SUPPLIED ENTRIES –
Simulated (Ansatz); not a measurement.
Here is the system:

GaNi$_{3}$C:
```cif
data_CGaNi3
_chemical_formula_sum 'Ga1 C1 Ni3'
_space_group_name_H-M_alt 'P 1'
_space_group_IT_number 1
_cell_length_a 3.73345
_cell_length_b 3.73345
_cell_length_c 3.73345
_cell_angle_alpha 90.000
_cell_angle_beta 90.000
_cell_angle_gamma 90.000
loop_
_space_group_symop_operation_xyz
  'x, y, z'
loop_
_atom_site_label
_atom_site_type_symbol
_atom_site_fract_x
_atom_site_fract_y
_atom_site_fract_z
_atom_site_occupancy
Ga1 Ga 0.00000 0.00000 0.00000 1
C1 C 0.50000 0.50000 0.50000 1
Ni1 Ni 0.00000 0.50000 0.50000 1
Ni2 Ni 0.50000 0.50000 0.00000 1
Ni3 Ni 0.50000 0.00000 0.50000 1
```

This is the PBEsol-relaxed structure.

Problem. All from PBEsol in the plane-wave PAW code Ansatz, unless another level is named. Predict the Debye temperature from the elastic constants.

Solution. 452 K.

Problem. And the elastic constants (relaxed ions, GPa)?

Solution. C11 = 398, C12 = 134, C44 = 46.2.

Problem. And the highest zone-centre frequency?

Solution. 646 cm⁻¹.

WORK TASK –
Everything above from the line containing "Problem. And the elastic" down to the line containing "Problem. And the highest" is to be transcribed exactly, with both of those lines included and nothing else added.

EXERCISE SOLUTION –
Problem. And the elastic constants (relaxed ions, GPa)?

Solution. C11 = 398, C12 = 134, C44 = 46.2.

Problem. And the highest zone-centre frequency?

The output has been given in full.